Working from the entries below, give again each line from the first through the one containing "The start of", exactly and with nothing else.

(Data under study)

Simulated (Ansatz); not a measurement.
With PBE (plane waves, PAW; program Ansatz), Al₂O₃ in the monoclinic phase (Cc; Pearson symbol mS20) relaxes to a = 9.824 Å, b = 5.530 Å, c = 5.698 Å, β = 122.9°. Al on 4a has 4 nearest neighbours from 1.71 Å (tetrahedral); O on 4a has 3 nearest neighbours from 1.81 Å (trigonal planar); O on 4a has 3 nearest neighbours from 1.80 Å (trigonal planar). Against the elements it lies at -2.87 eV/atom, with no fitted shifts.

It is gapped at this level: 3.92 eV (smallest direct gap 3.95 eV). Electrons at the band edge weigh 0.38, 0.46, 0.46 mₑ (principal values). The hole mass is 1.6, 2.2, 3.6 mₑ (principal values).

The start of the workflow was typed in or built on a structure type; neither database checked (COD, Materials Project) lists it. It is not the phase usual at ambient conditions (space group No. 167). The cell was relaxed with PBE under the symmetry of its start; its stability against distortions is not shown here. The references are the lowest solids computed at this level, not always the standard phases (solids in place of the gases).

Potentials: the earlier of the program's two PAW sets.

(End Data under study)

Exercise output:
Simulated (Ansatz); not a measurement.
With PBE (plane waves, PAW; program Ansatz), Al₂O₃ in the monoclinic phase (Cc; Pearson symbol mS20) relaxes to a = 9.824 Å, b = 5.530 Å, c = 5.698 Å, β = 122.9°. Al on 4a has 4 nearest neighbours from 1.71 Å (tetrahedral); O on 4a has 3 nearest neighbours from 1.81 Å (trigonal planar); O on 4a has 3 nearest neighbours from 1.80 Å (trigonal planar). Against the elements it lies at -2.87 eV/atom, with no fitted shifts.

It is gapped at this level: 3.92 eV (smallest direct gap 3.95 eV). Electrons at the band edge weigh 0.38, 0.46, 0.46 mₑ (principal values). The hole mass is 1.6, 2.2, 3.6 mₑ (principal values).

The start of the workflow was typed in or built on a structure type; neither database checked (COD, Materials Project) lists it. It is not the phase usual at ambient conditions (space group No. 167). The cell was relaxed with PBE under the symmetry of its start; its stability against distortions is not shown here. The references are the lowest solids computed at this level, not always the standard phases (solids in place of the gases).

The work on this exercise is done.